--------------------
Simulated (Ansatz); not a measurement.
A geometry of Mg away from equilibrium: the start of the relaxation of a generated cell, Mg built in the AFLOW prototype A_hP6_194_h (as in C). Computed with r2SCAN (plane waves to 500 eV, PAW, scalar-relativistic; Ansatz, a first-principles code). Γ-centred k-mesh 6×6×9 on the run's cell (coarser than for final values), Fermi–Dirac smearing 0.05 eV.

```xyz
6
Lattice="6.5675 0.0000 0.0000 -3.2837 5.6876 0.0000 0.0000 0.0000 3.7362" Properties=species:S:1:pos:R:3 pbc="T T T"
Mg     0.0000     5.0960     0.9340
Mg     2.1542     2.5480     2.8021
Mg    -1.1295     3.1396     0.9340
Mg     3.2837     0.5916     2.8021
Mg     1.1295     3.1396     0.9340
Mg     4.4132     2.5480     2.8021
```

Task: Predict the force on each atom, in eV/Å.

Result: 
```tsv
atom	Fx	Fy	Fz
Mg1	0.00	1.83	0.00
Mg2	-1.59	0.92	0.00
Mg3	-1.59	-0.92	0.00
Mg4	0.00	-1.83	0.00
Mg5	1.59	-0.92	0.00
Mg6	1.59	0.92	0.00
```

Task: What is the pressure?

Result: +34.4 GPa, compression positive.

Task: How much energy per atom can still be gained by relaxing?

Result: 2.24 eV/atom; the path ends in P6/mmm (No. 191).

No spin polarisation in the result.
--------------------

• **TASK ITEM**
Write out the records in full, exactly as they appear above.

• **ANSWER BOX**
Simulated (Ansatz); not a measurement.
A geometry of Mg away from equilibrium: the start of the relaxation of a generated cell, Mg built in the AFLOW prototype A_hP6_194_h (as in C). Computed with r2SCAN (plane waves to 500 eV, PAW, scalar-relativistic; Ansatz, a first-principles code). Γ-centred k-mesh 6×6×9 on the run's cell (coarser than for final values), Fermi–Dirac smearing 0.05 eV.

```xyz
6
Lattice="6.5675 0.0000 0.0000 -3.2837 5.6876 0.0000 0.0000 0.0000 3.7362" Properties=species:S:1:pos:R:3 pbc="T T T"
Mg     0.0000     5.0960     0.9340
Mg     2.1542     2.5480     2.8021
Mg    -1.1295     3.1396     0.9340
Mg     3.2837     0.5916     2.8021
Mg     1.1295     3.1396     0.9340
Mg     4.4132     2.5480     2.8021
```

Task: Predict the force on each atom, in eV/Å.

Result: 
```tsv
atom	Fx	Fy	Fz
Mg1	0.00	1.83	0.00
Mg2	-1.59	0.92	0.00
Mg3	-1.59	-0.92	0.00
Mg4	0.00	-1.83	0.00
Mg5	1.59	-0.92	0.00
Mg6	1.59	0.92	0.00
```

Task: What is the pressure?

Result: +34.4 GPa, compression positive.

Task: How much energy per atom can still be gained by relaxing?

Result: 2.24 eV/atom; the path ends in P6/mmm (No. 191).

No spin polarisation in the result.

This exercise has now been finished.